§ **INFORMATION SUPPLIED**:
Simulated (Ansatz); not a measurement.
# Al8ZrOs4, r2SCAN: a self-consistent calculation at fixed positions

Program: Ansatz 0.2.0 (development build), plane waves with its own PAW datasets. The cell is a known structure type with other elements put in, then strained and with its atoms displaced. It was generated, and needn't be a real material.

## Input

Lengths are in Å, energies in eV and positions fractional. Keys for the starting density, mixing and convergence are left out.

§ **WORK TASK**: The reply should hold only the lines from the top of the records through the line that has "# Al8ZrOs4, r2SCAN: a", each one exact.

§ **RESULT**:
Simulated (Ansatz); not a measurement.
# Al8ZrOs4, r2SCAN: a self-consistent calculation at fixed positions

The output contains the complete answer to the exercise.